* Work instruction: Transcribe the following entries word for word. End with the line where "This is a report" appears.

* Data section:
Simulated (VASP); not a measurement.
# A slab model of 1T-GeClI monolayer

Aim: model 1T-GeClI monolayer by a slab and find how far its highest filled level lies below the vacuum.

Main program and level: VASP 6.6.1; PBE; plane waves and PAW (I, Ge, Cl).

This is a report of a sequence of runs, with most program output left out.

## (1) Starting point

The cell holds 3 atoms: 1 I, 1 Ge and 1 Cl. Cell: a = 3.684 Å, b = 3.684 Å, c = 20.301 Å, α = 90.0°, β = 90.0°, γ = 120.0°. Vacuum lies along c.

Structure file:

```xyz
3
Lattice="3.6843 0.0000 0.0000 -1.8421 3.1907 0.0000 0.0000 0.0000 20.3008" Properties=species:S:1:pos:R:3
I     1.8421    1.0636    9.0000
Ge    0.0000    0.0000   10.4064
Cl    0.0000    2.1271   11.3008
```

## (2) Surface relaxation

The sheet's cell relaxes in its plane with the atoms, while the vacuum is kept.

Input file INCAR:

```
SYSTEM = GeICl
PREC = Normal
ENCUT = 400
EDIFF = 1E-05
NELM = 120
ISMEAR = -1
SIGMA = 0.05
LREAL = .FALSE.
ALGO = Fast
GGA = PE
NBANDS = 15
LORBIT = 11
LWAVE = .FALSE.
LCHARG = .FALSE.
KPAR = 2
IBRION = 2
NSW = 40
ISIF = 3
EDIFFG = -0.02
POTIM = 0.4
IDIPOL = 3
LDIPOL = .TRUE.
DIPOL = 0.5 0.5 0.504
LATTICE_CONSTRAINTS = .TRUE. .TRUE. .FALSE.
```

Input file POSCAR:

* Response area:
Simulated (VASP); not a measurement.
# A slab model of 1T-GeClI monolayer

Aim: model 1T-GeClI monolayer by a slab and find how far its highest filled level lies below the vacuum.

Main program and level: VASP 6.6.1; PBE; plane waves and PAW (I, Ge, Cl).

This is a report of a sequence of runs, with most program output left out.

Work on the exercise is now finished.